====================
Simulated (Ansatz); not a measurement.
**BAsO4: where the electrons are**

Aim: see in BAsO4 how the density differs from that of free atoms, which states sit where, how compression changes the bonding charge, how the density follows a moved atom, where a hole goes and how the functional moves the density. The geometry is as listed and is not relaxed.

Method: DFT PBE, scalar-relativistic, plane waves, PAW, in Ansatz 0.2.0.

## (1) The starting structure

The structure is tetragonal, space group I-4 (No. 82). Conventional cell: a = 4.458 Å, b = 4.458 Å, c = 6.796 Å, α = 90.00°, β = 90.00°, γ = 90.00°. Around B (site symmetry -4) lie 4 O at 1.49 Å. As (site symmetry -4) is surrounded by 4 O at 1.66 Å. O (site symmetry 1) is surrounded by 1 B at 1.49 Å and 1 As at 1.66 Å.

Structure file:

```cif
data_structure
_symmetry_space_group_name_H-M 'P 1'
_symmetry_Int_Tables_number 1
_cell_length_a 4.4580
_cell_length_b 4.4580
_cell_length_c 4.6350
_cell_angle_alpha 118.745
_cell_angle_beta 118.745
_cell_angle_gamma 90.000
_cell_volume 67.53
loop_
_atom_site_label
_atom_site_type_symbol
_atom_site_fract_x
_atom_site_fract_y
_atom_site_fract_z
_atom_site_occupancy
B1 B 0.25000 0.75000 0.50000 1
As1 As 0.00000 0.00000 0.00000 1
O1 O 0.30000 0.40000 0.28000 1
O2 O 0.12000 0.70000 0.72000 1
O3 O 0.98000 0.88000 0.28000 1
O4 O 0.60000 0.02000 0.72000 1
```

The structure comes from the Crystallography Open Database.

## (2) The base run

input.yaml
====================

▸ Work task
Your answer must be the lines from the first line of the records through the line containing "the electrons are**", copied exactly.

▸ Response
Simulated (Ansatz); not a measurement.
**BAsO4: where the electrons are**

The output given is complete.